- [Work task]
Please reproduce the records, omitting nothing and changing nothing.

--------------------------------------------------
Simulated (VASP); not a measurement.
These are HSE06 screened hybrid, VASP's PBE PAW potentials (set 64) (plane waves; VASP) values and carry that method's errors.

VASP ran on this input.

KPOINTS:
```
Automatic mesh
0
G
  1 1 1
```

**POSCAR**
--------------------------------------------------

- [Problem solution]
Simulated (VASP); not a measurement.
These are HSE06 screened hybrid, VASP's PBE PAW potentials (set 64) (plane waves; VASP) values and carry that method's errors.

VASP ran on this input.

KPOINTS:
```
Automatic mesh
0
G
  1 1 1
```

**POSCAR**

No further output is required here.